======
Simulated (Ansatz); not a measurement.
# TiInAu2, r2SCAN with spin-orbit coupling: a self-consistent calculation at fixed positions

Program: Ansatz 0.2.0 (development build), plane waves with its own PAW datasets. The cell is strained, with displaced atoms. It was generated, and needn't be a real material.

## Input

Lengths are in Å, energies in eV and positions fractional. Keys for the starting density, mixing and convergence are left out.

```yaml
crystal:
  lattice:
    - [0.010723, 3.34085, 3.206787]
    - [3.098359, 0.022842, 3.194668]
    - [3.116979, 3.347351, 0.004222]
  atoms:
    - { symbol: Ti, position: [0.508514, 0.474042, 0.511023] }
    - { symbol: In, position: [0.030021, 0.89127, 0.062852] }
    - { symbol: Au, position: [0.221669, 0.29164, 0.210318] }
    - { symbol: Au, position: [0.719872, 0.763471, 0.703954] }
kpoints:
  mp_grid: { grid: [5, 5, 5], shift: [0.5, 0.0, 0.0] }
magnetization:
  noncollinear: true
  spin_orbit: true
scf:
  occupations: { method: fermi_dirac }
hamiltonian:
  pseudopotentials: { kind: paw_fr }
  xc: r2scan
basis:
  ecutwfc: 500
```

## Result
======

__TASK ITEM__.
What is needed is an exact copy of the entries above, from the first line through the line holding "# TiInAu2, r2SCAN", with both of those lines kept; please give nothing else.

__ANSWER SECTION__.
Simulated (Ansatz); not a measurement.
# TiInAu2, r2SCAN with spin-orbit coupling: a self-consistent calculation at fixed positions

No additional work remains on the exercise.